Records shown:
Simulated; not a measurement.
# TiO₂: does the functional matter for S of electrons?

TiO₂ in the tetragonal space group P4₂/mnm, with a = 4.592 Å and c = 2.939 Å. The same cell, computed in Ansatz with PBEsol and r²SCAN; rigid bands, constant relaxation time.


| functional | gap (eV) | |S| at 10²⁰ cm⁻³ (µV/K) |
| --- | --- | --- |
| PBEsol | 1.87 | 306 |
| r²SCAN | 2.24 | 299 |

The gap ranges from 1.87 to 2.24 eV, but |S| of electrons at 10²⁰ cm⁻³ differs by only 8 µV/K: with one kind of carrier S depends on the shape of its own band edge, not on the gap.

Brief: Take the entries above and transcribe them exactly.

Worked solution:
Simulated; not a measurement.
# TiO₂: does the functional matter for S of electrons?

TiO₂ in the tetragonal space group P4₂/mnm, with a = 4.592 Å and c = 2.939 Å. The same cell, computed in Ansatz with PBEsol and r²SCAN; rigid bands, constant relaxation time.


| functional | gap (eV) | |S| at 10²⁰ cm⁻³ (µV/K) |
| --- | --- | --- |
| PBEsol | 1.87 | 306 |
| r²SCAN | 2.24 | 299 |

The gap ranges from 1.87 to 2.24 eV, but |S| of electrons at 10²⁰ cm⁻³ differs by only 8 µV/K: with one kind of carrier S depends on the shape of its own band edge, not on the gap.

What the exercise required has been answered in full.